** Data extracts **
- Opening Delimiter -

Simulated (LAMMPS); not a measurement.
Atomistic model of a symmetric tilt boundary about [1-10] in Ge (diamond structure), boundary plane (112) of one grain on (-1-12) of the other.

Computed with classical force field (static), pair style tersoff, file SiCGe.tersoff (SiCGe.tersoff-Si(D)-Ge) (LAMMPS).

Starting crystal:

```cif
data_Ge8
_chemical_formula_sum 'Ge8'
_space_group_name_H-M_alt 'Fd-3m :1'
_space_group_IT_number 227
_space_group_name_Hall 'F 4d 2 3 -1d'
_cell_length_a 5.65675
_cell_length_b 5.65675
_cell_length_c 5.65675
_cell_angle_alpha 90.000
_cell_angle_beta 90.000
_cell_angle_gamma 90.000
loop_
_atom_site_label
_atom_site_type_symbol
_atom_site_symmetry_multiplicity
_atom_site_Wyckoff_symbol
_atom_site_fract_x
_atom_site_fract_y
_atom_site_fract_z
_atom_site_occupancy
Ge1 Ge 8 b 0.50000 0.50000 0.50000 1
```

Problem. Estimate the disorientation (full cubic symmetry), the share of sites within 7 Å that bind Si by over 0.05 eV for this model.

- Closing Delimiter -

** Activity **
Your task is to output the full set of records exactly as presented.

** Task solution **
Simulated (LAMMPS); not a measurement.
Atomistic model of a symmetric tilt boundary about [1-10] in Ge (diamond structure), boundary plane (112) of one grain on (-1-12) of the other.

Computed with classical force field (static), pair style tersoff, file SiCGe.tersoff (SiCGe.tersoff-Si(D)-Ge) (LAMMPS).

Starting crystal:

```cif
data_Ge8
_chemical_formula_sum 'Ge8'
_space_group_name_H-M_alt 'Fd-3m :1'
_space_group_IT_number 227
_space_group_name_Hall 'F 4d 2 3 -1d'
_cell_length_a 5.65675
_cell_length_b 5.65675
_cell_length_c 5.65675
_cell_angle_alpha 90.000
_cell_angle_beta 90.000
_cell_angle_gamma 90.000
loop_
_atom_site_label
_atom_site_type_symbol
_atom_site_symmetry_multiplicity
_atom_site_Wyckoff_symbol
_atom_site_fract_x
_atom_site_fract_y
_atom_site_fract_z
_atom_site_occupancy
Ge1 Ge 8 b 0.50000 0.50000 0.50000 1
```

Problem. Estimate the disorientation (full cubic symmetry), the share of sites within 7 Å that bind Si by over 0.05 eV for this model.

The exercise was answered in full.